▶ [Activity]
Nothing beyond the line containing "(2) zero (an" should be printed; print each line exactly from the first line of the listing below through it.

******************************

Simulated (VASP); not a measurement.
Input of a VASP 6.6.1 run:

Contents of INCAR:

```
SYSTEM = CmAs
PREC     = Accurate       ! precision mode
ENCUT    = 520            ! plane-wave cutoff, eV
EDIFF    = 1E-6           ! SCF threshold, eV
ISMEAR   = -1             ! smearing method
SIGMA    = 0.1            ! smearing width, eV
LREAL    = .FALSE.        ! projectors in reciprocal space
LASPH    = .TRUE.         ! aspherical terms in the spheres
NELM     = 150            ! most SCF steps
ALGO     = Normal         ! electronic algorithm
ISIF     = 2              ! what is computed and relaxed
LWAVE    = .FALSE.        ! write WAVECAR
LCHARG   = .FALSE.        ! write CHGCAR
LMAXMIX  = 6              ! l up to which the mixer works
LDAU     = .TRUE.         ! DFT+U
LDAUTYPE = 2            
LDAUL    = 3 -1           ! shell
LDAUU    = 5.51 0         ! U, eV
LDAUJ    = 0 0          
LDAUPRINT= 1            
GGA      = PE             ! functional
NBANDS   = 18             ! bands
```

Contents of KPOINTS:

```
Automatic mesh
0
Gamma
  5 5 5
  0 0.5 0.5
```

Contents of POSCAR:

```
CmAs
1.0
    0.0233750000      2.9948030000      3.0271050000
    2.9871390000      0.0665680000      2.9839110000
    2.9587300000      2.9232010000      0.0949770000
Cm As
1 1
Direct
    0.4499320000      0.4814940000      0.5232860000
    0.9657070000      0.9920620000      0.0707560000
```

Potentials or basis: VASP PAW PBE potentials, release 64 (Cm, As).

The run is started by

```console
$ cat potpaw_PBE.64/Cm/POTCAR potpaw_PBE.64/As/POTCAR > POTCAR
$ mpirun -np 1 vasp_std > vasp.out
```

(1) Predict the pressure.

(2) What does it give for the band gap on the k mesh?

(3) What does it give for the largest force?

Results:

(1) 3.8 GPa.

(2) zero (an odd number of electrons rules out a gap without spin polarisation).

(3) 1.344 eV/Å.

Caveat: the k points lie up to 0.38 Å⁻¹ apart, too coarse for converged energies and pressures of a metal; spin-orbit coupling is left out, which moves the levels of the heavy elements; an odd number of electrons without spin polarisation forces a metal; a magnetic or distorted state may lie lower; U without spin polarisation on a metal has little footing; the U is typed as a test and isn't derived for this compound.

******************************

▶ [Solution]
Simulated (VASP); not a measurement.
Input of a VASP 6.6.1 run:

Contents of INCAR:

```
SYSTEM = CmAs
PREC     = Accurate       ! precision mode
ENCUT    = 520            ! plane-wave cutoff, eV
EDIFF    = 1E-6           ! SCF threshold, eV
ISMEAR   = -1             ! smearing method
SIGMA    = 0.1            ! smearing width, eV
LREAL    = .FALSE.        ! projectors in reciprocal space
LASPH    = .TRUE.         ! aspherical terms in the spheres
NELM     = 150            ! most SCF steps
ALGO     = Normal         ! electronic algorithm
ISIF     = 2              ! what is computed and relaxed
LWAVE    = .FALSE.        ! write WAVECAR
LCHARG   = .FALSE.        ! write CHGCAR
LMAXMIX  = 6              ! l up to which the mixer works
LDAU     = .TRUE.         ! DFT+U
LDAUTYPE = 2            
LDAUL    = 3 -1           ! shell
LDAUU    = 5.51 0         ! U, eV
LDAUJ    = 0 0          
LDAUPRINT= 1            
GGA      = PE             ! functional
NBANDS   = 18             ! bands
```

Contents of KPOINTS:

```
Automatic mesh
0
Gamma
  5 5 5
  0 0.5 0.5
```

Contents of POSCAR:

```
CmAs
1.0
    0.0233750000      2.9948030000      3.0271050000
    2.9871390000      0.0665680000      2.9839110000
    2.9587300000      2.9232010000      0.0949770000
Cm As
1 1
Direct
    0.4499320000      0.4814940000      0.5232860000
    0.9657070000      0.9920620000      0.0707560000
```

Potentials or basis: VASP PAW PBE potentials, release 64 (Cm, As).

The run is started by

```console
$ cat potpaw_PBE.64/Cm/POTCAR potpaw_PBE.64/As/POTCAR > POTCAR
$ mpirun -np 1 vasp_std > vasp.out
```

(1) Predict the pressure.

(2) What does it give for the band gap on the k mesh?

(3) What does it give for the largest force?

Results:

(1) 3.8 GPa.

(2) zero (an odd number of electrons rules out a gap without spin polarisation).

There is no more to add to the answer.